Work request
Repeat the listing exactly, line by line.

START Extracted information

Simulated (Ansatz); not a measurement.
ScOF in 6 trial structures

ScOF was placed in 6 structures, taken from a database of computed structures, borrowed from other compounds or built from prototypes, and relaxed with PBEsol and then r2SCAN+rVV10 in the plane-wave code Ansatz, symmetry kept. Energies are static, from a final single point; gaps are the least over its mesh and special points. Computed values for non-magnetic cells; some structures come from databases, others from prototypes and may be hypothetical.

END Extracted information

Exercise answer
Simulated (Ansatz); not a measurement.
ScOF in 6 trial structures

ScOF was placed in 6 structures, taken from a database of computed structures, borrowed from other compounds or built from prototypes, and relaxed with PBEsol and then r2SCAN+rVV10 in the plane-wave code Ansatz, symmetry kept. Energies are static, from a final single point; gaps are the least over its mesh and special points. Computed values for non-magnetic cells; some structures come from databases, others from prototypes and may be hypothetical.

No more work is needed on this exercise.